[Listed entries Boundary: Start]

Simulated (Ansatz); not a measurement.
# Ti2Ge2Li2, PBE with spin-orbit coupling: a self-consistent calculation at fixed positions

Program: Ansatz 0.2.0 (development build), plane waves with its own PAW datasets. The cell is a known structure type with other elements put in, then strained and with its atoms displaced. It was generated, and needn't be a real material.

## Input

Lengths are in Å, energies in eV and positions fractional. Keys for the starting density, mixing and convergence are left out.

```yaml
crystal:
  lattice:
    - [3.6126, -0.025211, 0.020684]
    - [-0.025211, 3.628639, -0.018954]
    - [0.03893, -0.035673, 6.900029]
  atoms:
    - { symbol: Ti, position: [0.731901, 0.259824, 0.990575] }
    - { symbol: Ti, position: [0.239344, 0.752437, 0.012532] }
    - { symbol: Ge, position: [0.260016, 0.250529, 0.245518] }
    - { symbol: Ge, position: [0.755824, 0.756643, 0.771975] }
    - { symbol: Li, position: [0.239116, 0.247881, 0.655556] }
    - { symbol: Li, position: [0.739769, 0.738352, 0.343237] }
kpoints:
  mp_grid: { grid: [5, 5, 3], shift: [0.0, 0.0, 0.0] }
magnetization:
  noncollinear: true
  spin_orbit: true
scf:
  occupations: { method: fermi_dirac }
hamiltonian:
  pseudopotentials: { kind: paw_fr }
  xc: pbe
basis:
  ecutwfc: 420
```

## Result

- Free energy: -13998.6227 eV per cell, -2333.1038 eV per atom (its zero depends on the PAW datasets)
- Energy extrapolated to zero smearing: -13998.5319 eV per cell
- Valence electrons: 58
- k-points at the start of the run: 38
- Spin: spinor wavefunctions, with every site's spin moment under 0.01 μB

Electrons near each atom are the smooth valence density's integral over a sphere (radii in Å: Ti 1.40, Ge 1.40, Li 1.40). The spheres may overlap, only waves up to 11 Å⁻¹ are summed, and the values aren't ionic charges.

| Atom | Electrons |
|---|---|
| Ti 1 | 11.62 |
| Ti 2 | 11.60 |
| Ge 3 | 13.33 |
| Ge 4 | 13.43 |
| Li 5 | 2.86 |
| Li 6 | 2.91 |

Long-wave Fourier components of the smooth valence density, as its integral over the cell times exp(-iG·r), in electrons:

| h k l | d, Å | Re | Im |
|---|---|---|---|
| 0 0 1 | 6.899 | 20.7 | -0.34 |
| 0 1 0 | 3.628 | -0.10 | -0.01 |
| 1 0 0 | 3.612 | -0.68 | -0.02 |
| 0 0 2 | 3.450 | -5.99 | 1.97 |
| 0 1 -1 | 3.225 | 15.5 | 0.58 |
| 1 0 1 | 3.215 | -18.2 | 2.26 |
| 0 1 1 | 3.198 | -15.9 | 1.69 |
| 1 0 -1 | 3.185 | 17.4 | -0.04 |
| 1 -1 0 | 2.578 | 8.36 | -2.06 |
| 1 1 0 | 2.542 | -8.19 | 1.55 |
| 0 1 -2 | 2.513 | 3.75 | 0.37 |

[Listed entries Boundary: End]

» Assigned task:
From the listing above, repeat exactly the lines starting at the line that includes "- Valence electrons: 58" and ending at the line that includes "-8.19 | 1.55 |", with nothing outside that span.

» Written answer:
- Valence electrons: 58
- k-points at the start of the run: 38
- Spin: spinor wavefunctions, with every site's spin moment under 0.01 μB

Electrons near each atom are the smooth valence density's integral over a sphere (radii in Å: Ti 1.40, Ge 1.40, Li 1.40). The spheres may overlap, only waves up to 11 Å⁻¹ are summed, and the values aren't ionic charges.

| Atom | Electrons |
|---|---|
| Ti 1 | 11.62 |
| Ti 2 | 11.60 |
| Ge 3 | 13.33 |
| Ge 4 | 13.43 |
| Li 5 | 2.86 |
| Li 6 | 2.91 |

Long-wave Fourier components of the smooth valence density, as its integral over the cell times exp(-iG·r), in electrons:

| h k l | d, Å | Re | Im |
|---|---|---|---|
| 0 0 1 | 6.899 | 20.7 | -0.34 |
| 0 1 0 | 3.628 | -0.10 | -0.01 |
| 1 0 0 | 3.612 | -0.68 | -0.02 |
| 0 0 2 | 3.450 | -5.99 | 1.97 |
| 0 1 -1 | 3.225 | 15.5 | 0.58 |
| 1 0 1 | 3.215 | -18.2 | 2.26 |
| 0 1 1 | 3.198 | -15.9 | 1.69 |
| 1 0 -1 | 3.185 | 17.4 | -0.04 |
| 1 -1 0 | 2.578 | 8.36 | -2.06 |
| 1 1 0 | 2.542 | -8.19 | 1.55 |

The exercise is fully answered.